━━━━
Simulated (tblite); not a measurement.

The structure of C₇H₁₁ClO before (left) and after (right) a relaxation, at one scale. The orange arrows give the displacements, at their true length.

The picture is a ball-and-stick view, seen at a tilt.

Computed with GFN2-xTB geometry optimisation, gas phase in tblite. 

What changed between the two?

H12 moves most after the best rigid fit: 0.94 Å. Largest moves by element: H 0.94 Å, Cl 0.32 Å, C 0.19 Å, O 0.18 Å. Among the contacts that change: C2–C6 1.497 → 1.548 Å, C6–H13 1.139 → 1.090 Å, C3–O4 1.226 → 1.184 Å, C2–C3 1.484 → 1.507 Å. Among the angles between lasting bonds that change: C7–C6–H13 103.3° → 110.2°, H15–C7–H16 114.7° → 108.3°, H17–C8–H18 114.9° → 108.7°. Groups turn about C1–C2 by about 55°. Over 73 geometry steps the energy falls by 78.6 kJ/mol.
━━━━

▶ **Work task**: An exact copy of the listing above is what this exercise asks for.

▶ **Your solution**:
Simulated (tblite); not a measurement.

The structure of C₇H₁₁ClO before (left) and after (right) a relaxation, at one scale. The orange arrows give the displacements, at their true length.

The picture is a ball-and-stick view, seen at a tilt.

Computed with GFN2-xTB geometry optimisation, gas phase in tblite. 

What changed between the two?

H12 moves most after the best rigid fit: 0.94 Å. Largest moves by element: H 0.94 Å, Cl 0.32 Å, C 0.19 Å, O 0.18 Å. Among the contacts that change: C2–C6 1.497 → 1.548 Å, C6–H13 1.139 → 1.090 Å, C3–O4 1.226 → 1.184 Å, C2–C3 1.484 → 1.507 Å. Among the angles between lasting bonds that change: C7–C6–H13 103.3° → 110.2°, H15–C7–H16 114.7° → 108.3°, H17–C8–H18 114.9° → 108.7°. Groups turn about C1–C2 by about 55°. Over 73 geometry steps the energy falls by 78.6 kJ/mol.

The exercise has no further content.